## ACTIVITY
Please retype the entries below exactly as they are written.

## ENTRIES SHOWN
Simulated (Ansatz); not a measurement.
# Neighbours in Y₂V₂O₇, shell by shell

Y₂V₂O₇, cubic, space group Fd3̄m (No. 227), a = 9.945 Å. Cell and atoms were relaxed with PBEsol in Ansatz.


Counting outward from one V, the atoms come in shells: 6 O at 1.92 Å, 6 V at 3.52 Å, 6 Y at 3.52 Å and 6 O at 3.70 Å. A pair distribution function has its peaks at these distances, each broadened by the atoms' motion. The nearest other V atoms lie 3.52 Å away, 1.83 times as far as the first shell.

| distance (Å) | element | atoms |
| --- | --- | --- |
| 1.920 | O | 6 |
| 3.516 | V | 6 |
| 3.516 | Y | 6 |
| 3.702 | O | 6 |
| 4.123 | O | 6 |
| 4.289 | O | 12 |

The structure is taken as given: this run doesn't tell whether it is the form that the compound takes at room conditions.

## ANSWER BOX
Simulated (Ansatz); not a measurement.
# Neighbours in Y₂V₂O₇, shell by shell

Y₂V₂O₇, cubic, space group Fd3̄m (No. 227), a = 9.945 Å. Cell and atoms were relaxed with PBEsol in Ansatz.


Counting outward from one V, the atoms come in shells: 6 O at 1.92 Å, 6 V at 3.52 Å, 6 Y at 3.52 Å and 6 O at 3.70 Å. A pair distribution function has its peaks at these distances, each broadened by the atoms' motion. The nearest other V atoms lie 3.52 Å away, 1.83 times as far as the first shell.

| distance (Å) | element | atoms |
| --- | --- | --- |
| 1.920 | O | 6 |
| 3.516 | V | 6 |
| 3.516 | Y | 6 |
| 3.702 | O | 6 |
| 4.123 | O | 6 |
| 4.289 | O | 12 |

The structure is taken as given: this run doesn't tell whether it is the form that the compound takes at room conditions.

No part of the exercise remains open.